BEGIN

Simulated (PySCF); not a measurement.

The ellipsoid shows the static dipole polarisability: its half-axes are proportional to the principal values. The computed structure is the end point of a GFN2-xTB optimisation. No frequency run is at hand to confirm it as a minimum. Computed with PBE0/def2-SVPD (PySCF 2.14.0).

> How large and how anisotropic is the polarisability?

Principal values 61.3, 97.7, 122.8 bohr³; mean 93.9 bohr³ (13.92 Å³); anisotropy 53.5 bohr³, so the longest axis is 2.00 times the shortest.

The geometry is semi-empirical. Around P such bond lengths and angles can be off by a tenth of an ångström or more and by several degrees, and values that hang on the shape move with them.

END

_Work request_
Repeat only what lies between the first line of the data and the line containing "is the polarisability?", both of those lines included, exactly as it stands.

_Result_
Simulated (PySCF); not a measurement.

The ellipsoid shows the static dipole polarisability: its half-axes are proportional to the principal values. The computed structure is the end point of a GFN2-xTB optimisation. No frequency run is at hand to confirm it as a minimum. Computed with PBE0/def2-SVPD (PySCF 2.14.0).

> How large and how anisotropic is the polarisability?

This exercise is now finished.